■ Work task: Taking the entries below from the top, restate each line exactly and end with the line containing "Fig. 3: Frames".

■ Record excerpts:
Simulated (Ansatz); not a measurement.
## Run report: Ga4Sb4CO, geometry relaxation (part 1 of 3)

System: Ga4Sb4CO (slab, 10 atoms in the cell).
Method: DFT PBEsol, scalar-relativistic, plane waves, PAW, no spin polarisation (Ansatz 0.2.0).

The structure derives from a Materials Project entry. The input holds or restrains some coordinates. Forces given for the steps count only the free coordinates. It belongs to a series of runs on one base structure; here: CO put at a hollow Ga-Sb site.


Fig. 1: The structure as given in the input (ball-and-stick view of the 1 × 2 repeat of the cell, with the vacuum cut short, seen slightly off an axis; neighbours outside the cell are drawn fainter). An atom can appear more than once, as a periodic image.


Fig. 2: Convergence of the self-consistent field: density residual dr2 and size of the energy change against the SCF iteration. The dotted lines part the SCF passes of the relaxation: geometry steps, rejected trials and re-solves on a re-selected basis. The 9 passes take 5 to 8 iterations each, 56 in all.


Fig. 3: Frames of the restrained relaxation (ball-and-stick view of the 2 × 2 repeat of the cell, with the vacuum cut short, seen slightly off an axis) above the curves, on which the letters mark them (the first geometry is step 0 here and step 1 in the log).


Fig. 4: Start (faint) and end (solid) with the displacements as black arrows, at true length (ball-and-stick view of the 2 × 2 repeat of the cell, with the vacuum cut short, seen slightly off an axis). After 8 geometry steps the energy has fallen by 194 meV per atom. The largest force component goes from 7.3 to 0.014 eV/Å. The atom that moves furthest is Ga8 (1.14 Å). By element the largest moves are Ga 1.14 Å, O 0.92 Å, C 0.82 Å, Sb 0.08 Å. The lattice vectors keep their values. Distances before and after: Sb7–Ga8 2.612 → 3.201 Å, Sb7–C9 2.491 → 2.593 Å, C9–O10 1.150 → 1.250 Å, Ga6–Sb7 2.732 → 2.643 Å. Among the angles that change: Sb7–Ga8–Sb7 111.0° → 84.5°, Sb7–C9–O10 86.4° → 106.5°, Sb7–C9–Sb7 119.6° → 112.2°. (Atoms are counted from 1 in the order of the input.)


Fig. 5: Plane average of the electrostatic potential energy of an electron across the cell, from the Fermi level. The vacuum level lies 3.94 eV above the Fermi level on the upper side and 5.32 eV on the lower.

■ Answer box:
Simulated (Ansatz); not a measurement.
## Run report: Ga4Sb4CO, geometry relaxation (part 1 of 3)

System: Ga4Sb4CO (slab, 10 atoms in the cell).
Method: DFT PBEsol, scalar-relativistic, plane waves, PAW, no spin polarisation (Ansatz 0.2.0).

The structure derives from a Materials Project entry. The input holds or restrains some coordinates. Forces given for the steps count only the free coordinates. It belongs to a series of runs on one base structure; here: CO put at a hollow Ga-Sb site.


Fig. 1: The structure as given in the input (ball-and-stick view of the 1 × 2 repeat of the cell, with the vacuum cut short, seen slightly off an axis; neighbours outside the cell are drawn fainter). An atom can appear more than once, as a periodic image.


Fig. 2: Convergence of the self-consistent field: density residual dr2 and size of the energy change against the SCF iteration. The dotted lines part the SCF passes of the relaxation: geometry steps, rejected trials and re-solves on a re-selected basis. The 9 passes take 5 to 8 iterations each, 56 in all.


Fig. 3: Frames of the restrained relaxation (ball-and-stick view of the 2 × 2 repeat of the cell, with the vacuum cut short, seen slightly off an axis) above the curves, on which the letters mark them (the first geometry is step 0 here and step 1 in the log).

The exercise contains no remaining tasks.